--- PROVIDED DATA Enclosed Below ---

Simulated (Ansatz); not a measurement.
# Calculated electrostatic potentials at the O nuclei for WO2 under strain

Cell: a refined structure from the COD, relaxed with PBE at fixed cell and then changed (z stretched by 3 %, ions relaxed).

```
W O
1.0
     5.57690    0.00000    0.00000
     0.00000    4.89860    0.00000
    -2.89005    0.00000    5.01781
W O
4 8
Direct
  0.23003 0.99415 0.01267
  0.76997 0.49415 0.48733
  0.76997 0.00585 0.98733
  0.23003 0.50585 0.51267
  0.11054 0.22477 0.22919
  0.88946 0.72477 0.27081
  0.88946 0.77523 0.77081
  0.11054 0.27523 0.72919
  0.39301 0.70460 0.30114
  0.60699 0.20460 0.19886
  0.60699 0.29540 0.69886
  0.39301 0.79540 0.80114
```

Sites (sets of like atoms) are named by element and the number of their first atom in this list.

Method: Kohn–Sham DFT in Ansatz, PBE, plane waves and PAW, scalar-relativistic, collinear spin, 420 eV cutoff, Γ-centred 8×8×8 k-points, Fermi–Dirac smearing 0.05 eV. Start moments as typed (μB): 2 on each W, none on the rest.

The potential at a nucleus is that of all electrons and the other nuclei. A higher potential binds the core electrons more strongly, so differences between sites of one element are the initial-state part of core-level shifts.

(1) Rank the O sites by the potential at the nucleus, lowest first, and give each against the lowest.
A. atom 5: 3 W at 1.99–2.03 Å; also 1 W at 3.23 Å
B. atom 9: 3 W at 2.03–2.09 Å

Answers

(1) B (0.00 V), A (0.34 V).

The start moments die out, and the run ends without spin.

--- End of Enclosed PROVIDED DATA ---

▶ **BRIEF**: Of the entries above, repeat exactly the lines between the line with "Cell: a refined" and the line with "Sites (sets of", inclusive, and no others.

▶ **RESPONSE BOX**:
Cell: a refined structure from the COD, relaxed with PBE at fixed cell and then changed (z stretched by 3 %, ions relaxed).

```
W O
1.0
     5.57690    0.00000    0.00000
     0.00000    4.89860    0.00000
    -2.89005    0.00000    5.01781
W O
4 8
Direct
  0.23003 0.99415 0.01267
  0.76997 0.49415 0.48733
  0.76997 0.00585 0.98733
  0.23003 0.50585 0.51267
  0.11054 0.22477 0.22919
  0.88946 0.72477 0.27081
  0.88946 0.77523 0.77081
  0.11054 0.27523 0.72919
  0.39301 0.70460 0.30114
  0.60699 0.20460 0.19886
  0.60699 0.29540 0.69886
  0.39301 0.79540 0.80114
```

Sites (sets of like atoms) are named by element and the number of their first atom in this list.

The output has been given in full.